▸ Given data:
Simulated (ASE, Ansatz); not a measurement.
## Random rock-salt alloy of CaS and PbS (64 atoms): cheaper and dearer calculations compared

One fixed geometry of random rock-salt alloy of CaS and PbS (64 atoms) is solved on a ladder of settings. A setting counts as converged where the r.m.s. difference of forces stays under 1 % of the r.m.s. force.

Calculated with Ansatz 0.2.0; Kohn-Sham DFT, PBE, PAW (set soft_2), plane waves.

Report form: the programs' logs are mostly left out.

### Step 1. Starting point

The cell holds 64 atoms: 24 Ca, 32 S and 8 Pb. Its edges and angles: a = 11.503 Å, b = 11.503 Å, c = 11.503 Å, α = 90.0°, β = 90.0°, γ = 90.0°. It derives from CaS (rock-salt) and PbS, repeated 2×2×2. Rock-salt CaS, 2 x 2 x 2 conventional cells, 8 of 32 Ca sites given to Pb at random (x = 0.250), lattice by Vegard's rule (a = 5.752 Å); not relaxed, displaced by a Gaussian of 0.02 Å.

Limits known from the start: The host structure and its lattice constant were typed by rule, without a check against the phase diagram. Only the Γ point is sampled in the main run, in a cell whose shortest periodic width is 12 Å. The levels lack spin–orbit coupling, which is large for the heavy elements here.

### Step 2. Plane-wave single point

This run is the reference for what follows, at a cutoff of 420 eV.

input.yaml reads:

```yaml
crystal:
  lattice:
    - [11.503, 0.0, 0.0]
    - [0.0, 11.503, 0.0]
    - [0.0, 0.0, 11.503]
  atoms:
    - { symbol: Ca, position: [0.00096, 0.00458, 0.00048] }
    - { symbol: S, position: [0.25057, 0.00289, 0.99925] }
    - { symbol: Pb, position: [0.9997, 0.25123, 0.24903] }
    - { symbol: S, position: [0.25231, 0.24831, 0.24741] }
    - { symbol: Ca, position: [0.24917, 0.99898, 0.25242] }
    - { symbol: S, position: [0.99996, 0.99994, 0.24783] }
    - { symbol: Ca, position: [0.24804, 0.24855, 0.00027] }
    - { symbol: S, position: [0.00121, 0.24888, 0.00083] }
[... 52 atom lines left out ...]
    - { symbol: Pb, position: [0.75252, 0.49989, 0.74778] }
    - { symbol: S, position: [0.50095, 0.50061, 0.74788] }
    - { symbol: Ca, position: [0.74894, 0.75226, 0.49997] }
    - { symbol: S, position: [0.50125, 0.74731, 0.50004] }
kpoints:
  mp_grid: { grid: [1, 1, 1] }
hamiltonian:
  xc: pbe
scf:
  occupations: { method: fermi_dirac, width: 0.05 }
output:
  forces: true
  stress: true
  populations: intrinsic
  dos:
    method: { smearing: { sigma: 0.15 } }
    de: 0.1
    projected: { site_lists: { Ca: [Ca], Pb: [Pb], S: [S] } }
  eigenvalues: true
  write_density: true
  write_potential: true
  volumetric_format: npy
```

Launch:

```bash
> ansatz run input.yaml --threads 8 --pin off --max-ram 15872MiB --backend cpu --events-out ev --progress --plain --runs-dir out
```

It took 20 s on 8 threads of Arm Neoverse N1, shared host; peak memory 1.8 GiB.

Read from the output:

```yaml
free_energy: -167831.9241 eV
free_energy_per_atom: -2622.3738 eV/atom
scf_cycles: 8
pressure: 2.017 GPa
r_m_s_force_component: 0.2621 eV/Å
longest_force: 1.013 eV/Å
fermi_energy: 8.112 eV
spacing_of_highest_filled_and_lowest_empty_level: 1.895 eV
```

▸ Assigned task:
One stretch of the lines above is wanted, from the line that contains "One fixed geometry" through the line that contains "### Step 1. Starting point". Output it exactly.

▸ Expected answer:
One fixed geometry of random rock-salt alloy of CaS and PbS (64 atoms) is solved on a ladder of settings. A setting counts as converged where the r.m.s. difference of forces stays under 1 % of the r.m.s. force.

Calculated with Ansatz 0.2.0; Kohn-Sham DFT, PBE, PAW (set soft_2), plane waves.

Report form: the programs' logs are mostly left out.

### Step 1. Starting point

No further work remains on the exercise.